#### Work instruction
Please copy out the listing below in full and exactly.

::::

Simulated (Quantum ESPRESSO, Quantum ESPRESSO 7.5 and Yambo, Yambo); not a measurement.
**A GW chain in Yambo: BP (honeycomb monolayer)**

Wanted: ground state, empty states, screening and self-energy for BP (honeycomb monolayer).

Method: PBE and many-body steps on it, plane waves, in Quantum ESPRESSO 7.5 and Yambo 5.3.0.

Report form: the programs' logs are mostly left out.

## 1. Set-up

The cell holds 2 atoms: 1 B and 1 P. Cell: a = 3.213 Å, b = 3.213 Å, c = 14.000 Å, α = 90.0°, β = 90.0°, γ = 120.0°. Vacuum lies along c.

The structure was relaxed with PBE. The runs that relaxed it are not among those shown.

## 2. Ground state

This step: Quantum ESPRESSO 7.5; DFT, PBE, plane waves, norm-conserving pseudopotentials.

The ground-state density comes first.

::::

#### Written solution
Simulated (Quantum ESPRESSO, Quantum ESPRESSO 7.5 and Yambo, Yambo); not a measurement.
**A GW chain in Yambo: BP (honeycomb monolayer)**

Wanted: ground state, empty states, screening and self-energy for BP (honeycomb monolayer).

Method: PBE and many-body steps on it, plane waves, in Quantum ESPRESSO 7.5 and Yambo 5.3.0.

Report form: the programs' logs are mostly left out.

## 1. Set-up

The cell holds 2 atoms: 1 B and 1 P. Cell: a = 3.213 Å, b = 3.213 Å, c = 14.000 Å, α = 90.0°, β = 90.0°, γ = 120.0°. Vacuum lies along c.

The structure was relaxed with PBE. The runs that relaxed it are not among those shown.

## 2. Ground state

This step: Quantum ESPRESSO 7.5; DFT, PBE, plane waves, norm-conserving pseudopotentials.

The ground-state density comes first.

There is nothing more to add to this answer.